**EXCERPTED DATA**
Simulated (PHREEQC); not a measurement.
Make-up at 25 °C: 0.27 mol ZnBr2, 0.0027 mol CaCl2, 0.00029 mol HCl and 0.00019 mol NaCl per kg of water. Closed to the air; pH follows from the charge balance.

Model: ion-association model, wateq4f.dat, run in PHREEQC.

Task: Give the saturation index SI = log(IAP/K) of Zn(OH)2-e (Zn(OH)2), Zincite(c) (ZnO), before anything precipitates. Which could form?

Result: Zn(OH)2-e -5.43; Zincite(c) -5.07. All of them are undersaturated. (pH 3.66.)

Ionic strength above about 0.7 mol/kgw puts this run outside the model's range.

**WORK ITEM**
Go through the listing and write out each line exactly.

**RESPONSE BOX**
Simulated (PHREEQC); not a measurement.
Make-up at 25 °C: 0.27 mol ZnBr2, 0.0027 mol CaCl2, 0.00029 mol HCl and 0.00019 mol NaCl per kg of water. Closed to the air; pH follows from the charge balance.

Model: ion-association model, wateq4f.dat, run in PHREEQC.

Task: Give the saturation index SI = log(IAP/K) of Zn(OH)2-e (Zn(OH)2), Zincite(c) (ZnO), before anything precipitates. Which could form?

Result: Zn(OH)2-e -5.43; Zincite(c) -5.07. All of them are undersaturated. (pH 3.66.)

Ionic strength above about 0.7 mol/kgw puts this run outside the model's range.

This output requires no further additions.